_WORK ORDER_
The expected output is every line below, reproduced exactly.

_DATA FOR REVIEW_
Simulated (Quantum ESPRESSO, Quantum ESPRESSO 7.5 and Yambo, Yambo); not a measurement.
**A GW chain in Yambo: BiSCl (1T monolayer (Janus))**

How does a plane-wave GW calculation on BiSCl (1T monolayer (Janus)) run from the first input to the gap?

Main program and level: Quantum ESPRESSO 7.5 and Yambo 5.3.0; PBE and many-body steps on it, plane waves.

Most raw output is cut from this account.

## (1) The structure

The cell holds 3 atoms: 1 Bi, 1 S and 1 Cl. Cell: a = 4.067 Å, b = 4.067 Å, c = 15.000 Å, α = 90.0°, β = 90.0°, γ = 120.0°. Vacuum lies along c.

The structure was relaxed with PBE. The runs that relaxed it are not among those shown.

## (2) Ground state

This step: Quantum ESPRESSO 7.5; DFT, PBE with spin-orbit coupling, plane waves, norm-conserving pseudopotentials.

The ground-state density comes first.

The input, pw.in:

_EXPECTED ANSWER_
Simulated (Quantum ESPRESSO, Quantum ESPRESSO 7.5 and Yambo, Yambo); not a measurement.
**A GW chain in Yambo: BiSCl (1T monolayer (Janus))**

How does a plane-wave GW calculation on BiSCl (1T monolayer (Janus)) run from the first input to the gap?

Main program and level: Quantum ESPRESSO 7.5 and Yambo 5.3.0; PBE and many-body steps on it, plane waves.

Most raw output is cut from this account.

## (1) The structure

The cell holds 3 atoms: 1 Bi, 1 S and 1 Cl. Cell: a = 4.067 Å, b = 4.067 Å, c = 15.000 Å, α = 90.0°, β = 90.0°, γ = 120.0°. Vacuum lies along c.

The structure was relaxed with PBE. The runs that relaxed it are not among those shown.

## (2) Ground state

This step: Quantum ESPRESSO 7.5; DFT, PBE with spin-orbit coupling, plane waves, norm-conserving pseudopotentials.

The ground-state density comes first.

The input, pw.in:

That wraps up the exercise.